Will you return, word for word, only the lines from the top of the data below down to and including the one with "# A powder scan of HRu2C"?

Data supplied:
□ □ □ □ □ □ □

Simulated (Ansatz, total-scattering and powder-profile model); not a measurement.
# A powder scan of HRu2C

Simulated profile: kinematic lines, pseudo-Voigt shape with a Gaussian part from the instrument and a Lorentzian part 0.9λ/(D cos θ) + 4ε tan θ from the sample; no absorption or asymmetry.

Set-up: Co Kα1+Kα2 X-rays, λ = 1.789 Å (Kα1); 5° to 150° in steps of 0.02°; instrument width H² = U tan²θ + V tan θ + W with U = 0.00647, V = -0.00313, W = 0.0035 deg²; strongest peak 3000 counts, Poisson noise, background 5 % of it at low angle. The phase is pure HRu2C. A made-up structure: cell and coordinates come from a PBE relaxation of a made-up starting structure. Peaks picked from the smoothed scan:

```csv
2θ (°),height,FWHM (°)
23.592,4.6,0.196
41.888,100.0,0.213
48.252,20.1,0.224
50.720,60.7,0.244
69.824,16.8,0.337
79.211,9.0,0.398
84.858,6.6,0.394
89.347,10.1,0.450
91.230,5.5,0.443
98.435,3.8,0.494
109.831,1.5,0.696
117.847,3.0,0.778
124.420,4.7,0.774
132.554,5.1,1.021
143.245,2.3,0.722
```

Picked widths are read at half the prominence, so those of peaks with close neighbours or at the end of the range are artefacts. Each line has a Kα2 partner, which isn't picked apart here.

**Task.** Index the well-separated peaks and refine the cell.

□ □ □ □ □ □ □

Written reply:
Simulated (Ansatz, total-scattering and powder-profile model); not a measurement.
# A powder scan of HRu2C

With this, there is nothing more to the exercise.